---- Provided records

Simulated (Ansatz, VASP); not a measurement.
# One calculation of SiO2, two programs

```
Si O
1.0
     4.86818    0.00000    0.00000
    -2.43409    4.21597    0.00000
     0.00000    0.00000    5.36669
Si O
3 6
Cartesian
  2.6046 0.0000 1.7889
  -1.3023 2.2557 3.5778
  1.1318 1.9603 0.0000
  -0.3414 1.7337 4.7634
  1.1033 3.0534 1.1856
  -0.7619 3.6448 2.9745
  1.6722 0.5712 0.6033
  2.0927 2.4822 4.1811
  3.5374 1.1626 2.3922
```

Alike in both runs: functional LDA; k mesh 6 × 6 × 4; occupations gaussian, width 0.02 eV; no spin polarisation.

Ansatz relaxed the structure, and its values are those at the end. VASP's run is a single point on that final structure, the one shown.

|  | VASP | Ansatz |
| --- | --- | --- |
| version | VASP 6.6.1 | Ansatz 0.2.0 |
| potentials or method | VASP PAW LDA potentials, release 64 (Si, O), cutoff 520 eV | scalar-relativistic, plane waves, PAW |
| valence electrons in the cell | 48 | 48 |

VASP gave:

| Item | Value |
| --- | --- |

--------

> _Assignment_
Exact repetition is required: return every record shown above.

> _Your solution_
Simulated (Ansatz, VASP); not a measurement.
# One calculation of SiO2, two programs

```
Si O
1.0
     4.86818    0.00000    0.00000
    -2.43409    4.21597    0.00000
     0.00000    0.00000    5.36669
Si O
3 6
Cartesian
  2.6046 0.0000 1.7889
  -1.3023 2.2557 3.5778
  1.1318 1.9603 0.0000
  -0.3414 1.7337 4.7634
  1.1033 3.0534 1.1856
  -0.7619 3.6448 2.9745
  1.6722 0.5712 0.6033
  2.0927 2.4822 4.1811
  3.5374 1.1626 2.3922
```

Alike in both runs: functional LDA; k mesh 6 × 6 × 4; occupations gaussian, width 0.02 eV; no spin polarisation.

Ansatz relaxed the structure, and its values are those at the end. VASP's run is a single point on that final structure, the one shown.

|  | VASP | Ansatz |
| --- | --- | --- |
| version | VASP 6.6.1 | Ansatz 0.2.0 |
| potentials or method | VASP PAW LDA potentials, release 64 (Si, O), cutoff 520 eV | scalar-relativistic, plane waves, PAW |
| valence electrons in the cell | 48 | 48 |

VASP gave:

| Item | Value |
| --- | --- |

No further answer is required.